§ §
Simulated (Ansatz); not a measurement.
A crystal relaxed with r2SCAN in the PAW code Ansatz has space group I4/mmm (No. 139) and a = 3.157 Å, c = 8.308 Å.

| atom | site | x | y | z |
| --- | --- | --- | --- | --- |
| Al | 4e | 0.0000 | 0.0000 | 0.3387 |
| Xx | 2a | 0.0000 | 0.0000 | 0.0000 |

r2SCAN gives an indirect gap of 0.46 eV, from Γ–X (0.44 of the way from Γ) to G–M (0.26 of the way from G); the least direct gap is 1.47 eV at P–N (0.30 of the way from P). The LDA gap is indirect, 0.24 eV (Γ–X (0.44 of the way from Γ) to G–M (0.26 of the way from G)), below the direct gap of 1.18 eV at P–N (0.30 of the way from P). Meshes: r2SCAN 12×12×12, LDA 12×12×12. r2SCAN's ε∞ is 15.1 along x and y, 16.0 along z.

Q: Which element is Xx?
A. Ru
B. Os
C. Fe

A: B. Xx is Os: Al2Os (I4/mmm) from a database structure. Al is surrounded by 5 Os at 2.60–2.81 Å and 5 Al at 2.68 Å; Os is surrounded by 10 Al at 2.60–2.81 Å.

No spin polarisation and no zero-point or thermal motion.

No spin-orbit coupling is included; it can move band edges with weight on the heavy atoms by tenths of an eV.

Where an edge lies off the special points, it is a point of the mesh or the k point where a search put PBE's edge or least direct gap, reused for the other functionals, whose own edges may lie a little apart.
§ §

# ACTION ITEM
Return the material exactly as it stands above, but only from its first line to the line containing "No spin-orbit coupling", both ends included.

# EXERCISE OUTPUT
Simulated (Ansatz); not a measurement.
A crystal relaxed with r2SCAN in the PAW code Ansatz has space group I4/mmm (No. 139) and a = 3.157 Å, c = 8.308 Å.

| atom | site | x | y | z |
| --- | --- | --- | --- | --- |
| Al | 4e | 0.0000 | 0.0000 | 0.3387 |
| Xx | 2a | 0.0000 | 0.0000 | 0.0000 |

r2SCAN gives an indirect gap of 0.46 eV, from Γ–X (0.44 of the way from Γ) to G–M (0.26 of the way from G); the least direct gap is 1.47 eV at P–N (0.30 of the way from P). The LDA gap is indirect, 0.24 eV (Γ–X (0.44 of the way from Γ) to G–M (0.26 of the way from G)), below the direct gap of 1.18 eV at P–N (0.30 of the way from P). Meshes: r2SCAN 12×12×12, LDA 12×12×12. r2SCAN's ε∞ is 15.1 along x and y, 16.0 along z.

Q: Which element is Xx?
A. Ru
B. Os
C. Fe

A: B. Xx is Os: Al2Os (I4/mmm) from a database structure. Al is surrounded by 5 Os at 2.60–2.81 Å and 5 Al at 2.68 Å; Os is surrounded by 10 Al at 2.60–2.81 Å.

No spin polarisation and no zero-point or thermal motion.

No spin-orbit coupling is included; it can move band edges with weight on the heavy atoms by tenths of an eV.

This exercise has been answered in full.